◆ Input data:
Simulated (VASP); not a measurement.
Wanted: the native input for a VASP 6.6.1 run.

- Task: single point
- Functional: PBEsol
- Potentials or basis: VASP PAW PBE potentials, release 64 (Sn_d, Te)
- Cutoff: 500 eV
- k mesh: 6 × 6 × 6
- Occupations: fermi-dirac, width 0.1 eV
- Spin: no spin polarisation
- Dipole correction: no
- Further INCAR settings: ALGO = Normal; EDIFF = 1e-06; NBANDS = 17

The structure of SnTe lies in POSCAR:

◆ Action item: I'd like the entries above reproduced in full, exactly as they stand.

◆ Written answer:
Simulated (VASP); not a measurement.
Wanted: the native input for a VASP 6.6.1 run.

- Task: single point
- Functional: PBEsol
- Potentials or basis: VASP PAW PBE potentials, release 64 (Sn_d, Te)
- Cutoff: 500 eV
- k mesh: 6 × 6 × 6
- Occupations: fermi-dirac, width 0.1 eV
- Spin: no spin polarisation
- Dipole correction: no
- Further INCAR settings: ALGO = Normal; EDIFF = 1e-06; NBANDS = 17

The structure of SnTe lies in POSCAR:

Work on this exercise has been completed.